→ **Action item**: Start at the top of the records below and copy them exactly to the end.

##########

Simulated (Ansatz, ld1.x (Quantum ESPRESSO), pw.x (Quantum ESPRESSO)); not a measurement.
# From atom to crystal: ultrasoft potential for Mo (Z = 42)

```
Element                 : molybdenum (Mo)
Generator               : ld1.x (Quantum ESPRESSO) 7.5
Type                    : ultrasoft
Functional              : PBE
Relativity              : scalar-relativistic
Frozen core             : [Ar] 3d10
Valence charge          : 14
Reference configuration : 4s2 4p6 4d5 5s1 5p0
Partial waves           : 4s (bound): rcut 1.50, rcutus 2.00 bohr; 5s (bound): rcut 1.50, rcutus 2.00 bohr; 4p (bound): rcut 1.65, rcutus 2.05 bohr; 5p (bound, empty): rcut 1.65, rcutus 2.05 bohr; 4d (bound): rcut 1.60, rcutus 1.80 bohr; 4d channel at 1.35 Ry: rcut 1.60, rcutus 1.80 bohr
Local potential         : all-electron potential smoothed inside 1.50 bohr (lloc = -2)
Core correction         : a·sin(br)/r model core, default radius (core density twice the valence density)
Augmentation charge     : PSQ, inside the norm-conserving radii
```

##########

→ **Task result**:
Simulated (Ansatz, ld1.x (Quantum ESPRESSO), pw.x (Quantum ESPRESSO)); not a measurement.
# From atom to crystal: ultrasoft potential for Mo (Z = 42)

```
Element                 : molybdenum (Mo)
Generator               : ld1.x (Quantum ESPRESSO) 7.5
Type                    : ultrasoft
Functional              : PBE
Relativity              : scalar-relativistic
Frozen core             : [Ar] 3d10
Valence charge          : 14
Reference configuration : 4s2 4p6 4d5 5s1 5p0
Partial waves           : 4s (bound): rcut 1.50, rcutus 2.00 bohr; 5s (bound): rcut 1.50, rcutus 2.00 bohr; 4p (bound): rcut 1.65, rcutus 2.05 bohr; 5p (bound, empty): rcut 1.65, rcutus 2.05 bohr; 4d (bound): rcut 1.60, rcutus 1.80 bohr; 4d channel at 1.35 Ry: rcut 1.60, rcutus 1.80 bohr
Local potential         : all-electron potential smoothed inside 1.50 bohr (lloc = -2)
Core correction         : a·sin(br)/r model core, default radius (core density twice the valence density)
Augmentation charge     : PSQ, inside the norm-conserving radii
```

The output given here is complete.